**Information shown**
++++++++++++++++++++
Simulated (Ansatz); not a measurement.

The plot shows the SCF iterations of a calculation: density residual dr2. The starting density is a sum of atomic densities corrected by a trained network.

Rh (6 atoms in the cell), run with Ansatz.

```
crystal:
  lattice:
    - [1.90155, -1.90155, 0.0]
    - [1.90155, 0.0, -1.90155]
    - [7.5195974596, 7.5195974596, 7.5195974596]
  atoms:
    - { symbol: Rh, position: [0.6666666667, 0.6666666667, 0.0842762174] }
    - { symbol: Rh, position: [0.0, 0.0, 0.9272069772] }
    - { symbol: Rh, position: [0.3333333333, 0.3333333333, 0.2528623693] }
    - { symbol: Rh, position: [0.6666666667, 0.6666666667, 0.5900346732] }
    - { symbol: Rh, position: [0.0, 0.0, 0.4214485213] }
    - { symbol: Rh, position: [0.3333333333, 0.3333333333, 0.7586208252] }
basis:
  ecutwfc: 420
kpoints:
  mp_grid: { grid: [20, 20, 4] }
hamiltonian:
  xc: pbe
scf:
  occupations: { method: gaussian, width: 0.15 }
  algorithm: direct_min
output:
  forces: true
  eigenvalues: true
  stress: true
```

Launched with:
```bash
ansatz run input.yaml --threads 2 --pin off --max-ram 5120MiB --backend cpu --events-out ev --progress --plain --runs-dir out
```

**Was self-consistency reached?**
++++++++++++++++++++

**Activity**
Reproduce all the records, exactly and in full.

**Written response**
Simulated (Ansatz); not a measurement.

The plot shows the SCF iterations of a calculation: density residual dr2. The starting density is a sum of atomic densities corrected by a trained network.

Rh (6 atoms in the cell), run with Ansatz.

```
crystal:
  lattice:
    - [1.90155, -1.90155, 0.0]
    - [1.90155, 0.0, -1.90155]
    - [7.5195974596, 7.5195974596, 7.5195974596]
  atoms:
    - { symbol: Rh, position: [0.6666666667, 0.6666666667, 0.0842762174] }
    - { symbol: Rh, position: [0.0, 0.0, 0.9272069772] }
    - { symbol: Rh, position: [0.3333333333, 0.3333333333, 0.2528623693] }
    - { symbol: Rh, position: [0.6666666667, 0.6666666667, 0.5900346732] }
    - { symbol: Rh, position: [0.0, 0.0, 0.4214485213] }
    - { symbol: Rh, position: [0.3333333333, 0.3333333333, 0.7586208252] }
basis:
  ecutwfc: 420
kpoints:
  mp_grid: { grid: [20, 20, 4] }
hamiltonian:
  xc: pbe
scf:
  occupations: { method: gaussian, width: 0.15 }
  algorithm: direct_min
output:
  forces: true
  eigenvalues: true
  stress: true
```

Launched with:
```bash
ansatz run input.yaml --threads 2 --pin off --max-ram 5120MiB --backend cpu --events-out ev --progress --plain --runs-dir out
```

**Was self-consistency reached?**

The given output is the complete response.